Give back an exact copy of the lines from the start of the material through the line bearing "### Step 1. The cell of the first run". Include both ends and nothing else.

╭──

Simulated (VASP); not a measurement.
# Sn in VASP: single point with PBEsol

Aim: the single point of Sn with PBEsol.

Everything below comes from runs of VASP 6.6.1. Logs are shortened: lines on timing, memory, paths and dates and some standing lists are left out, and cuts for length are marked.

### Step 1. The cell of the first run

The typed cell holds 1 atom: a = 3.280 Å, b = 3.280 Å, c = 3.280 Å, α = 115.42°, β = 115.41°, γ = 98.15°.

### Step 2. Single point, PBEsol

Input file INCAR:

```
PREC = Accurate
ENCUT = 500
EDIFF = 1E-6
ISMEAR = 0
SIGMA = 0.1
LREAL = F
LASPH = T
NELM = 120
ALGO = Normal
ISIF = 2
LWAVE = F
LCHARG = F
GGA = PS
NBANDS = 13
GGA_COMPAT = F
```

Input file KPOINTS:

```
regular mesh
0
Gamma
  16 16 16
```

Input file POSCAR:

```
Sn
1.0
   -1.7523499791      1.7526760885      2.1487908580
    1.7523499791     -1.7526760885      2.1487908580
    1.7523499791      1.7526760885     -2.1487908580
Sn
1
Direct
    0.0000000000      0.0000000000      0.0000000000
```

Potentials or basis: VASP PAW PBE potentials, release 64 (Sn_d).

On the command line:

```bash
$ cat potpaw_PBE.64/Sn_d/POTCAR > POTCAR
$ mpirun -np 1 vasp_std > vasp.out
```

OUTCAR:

╰──

> Expected answer
Simulated (VASP); not a measurement.
# Sn in VASP: single point with PBEsol

Aim: the single point of Sn with PBEsol.

Everything below comes from runs of VASP 6.6.1. Logs are shortened: lines on timing, memory, paths and dates and some standing lists are left out, and cuts for length are marked.

### Step 1. The cell of the first run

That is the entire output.